◆ EXTRACTED ENTRIES
■ ■ ■ ■ ■ ■ ■

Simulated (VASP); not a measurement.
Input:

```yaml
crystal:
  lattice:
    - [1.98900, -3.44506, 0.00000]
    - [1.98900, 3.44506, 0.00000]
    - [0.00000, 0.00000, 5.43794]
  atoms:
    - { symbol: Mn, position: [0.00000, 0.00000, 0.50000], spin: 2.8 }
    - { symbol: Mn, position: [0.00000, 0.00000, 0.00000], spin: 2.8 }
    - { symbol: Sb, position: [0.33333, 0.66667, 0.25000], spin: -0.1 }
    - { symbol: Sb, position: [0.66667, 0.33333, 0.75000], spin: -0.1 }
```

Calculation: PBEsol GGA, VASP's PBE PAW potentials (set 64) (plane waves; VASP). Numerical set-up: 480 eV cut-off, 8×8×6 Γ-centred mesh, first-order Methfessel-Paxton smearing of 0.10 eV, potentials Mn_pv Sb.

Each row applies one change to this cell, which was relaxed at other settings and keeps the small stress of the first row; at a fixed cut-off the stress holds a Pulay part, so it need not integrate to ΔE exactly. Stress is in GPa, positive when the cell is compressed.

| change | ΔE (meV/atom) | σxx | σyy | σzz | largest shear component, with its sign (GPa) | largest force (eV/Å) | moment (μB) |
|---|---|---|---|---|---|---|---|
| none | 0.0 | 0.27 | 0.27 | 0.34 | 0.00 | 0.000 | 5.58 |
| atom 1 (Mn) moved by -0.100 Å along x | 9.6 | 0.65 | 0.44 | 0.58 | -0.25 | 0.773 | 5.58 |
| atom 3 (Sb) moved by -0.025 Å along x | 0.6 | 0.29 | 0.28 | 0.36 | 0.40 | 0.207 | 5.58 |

■ ■ ■ ■ ■ ■ ■

◆ ASSIGNMENT
Repeat the listing exactly, leaving nothing out.

◆ RESPONSE AREA
Simulated (VASP); not a measurement.
Input:

```yaml
crystal:
  lattice:
    - [1.98900, -3.44506, 0.00000]
    - [1.98900, 3.44506, 0.00000]
    - [0.00000, 0.00000, 5.43794]
  atoms:
    - { symbol: Mn, position: [0.00000, 0.00000, 0.50000], spin: 2.8 }
    - { symbol: Mn, position: [0.00000, 0.00000, 0.00000], spin: 2.8 }
    - { symbol: Sb, position: [0.33333, 0.66667, 0.25000], spin: -0.1 }
    - { symbol: Sb, position: [0.66667, 0.33333, 0.75000], spin: -0.1 }
```

Calculation: PBEsol GGA, VASP's PBE PAW potentials (set 64) (plane waves; VASP). Numerical set-up: 480 eV cut-off, 8×8×6 Γ-centred mesh, first-order Methfessel-Paxton smearing of 0.10 eV, potentials Mn_pv Sb.

Each row applies one change to this cell, which was relaxed at other settings and keeps the small stress of the first row; at a fixed cut-off the stress holds a Pulay part, so it need not integrate to ΔE exactly. Stress is in GPa, positive when the cell is compressed.

| change | ΔE (meV/atom) | σxx | σyy | σzz | largest shear component, with its sign (GPa) | largest force (eV/Å) | moment (μB) |
|---|---|---|---|---|---|---|---|
| none | 0.0 | 0.27 | 0.27 | 0.34 | 0.00 | 0.000 | 5.58 |
| atom 1 (Mn) moved by -0.100 Å along x | 9.6 | 0.65 | 0.44 | 0.58 | -0.25 | 0.773 | 5.58 |
| atom 3 (Sb) moved by -0.025 Å along x | 0.6 | 0.29 | 0.28 | 0.36 | 0.40 | 0.207 | 5.58 |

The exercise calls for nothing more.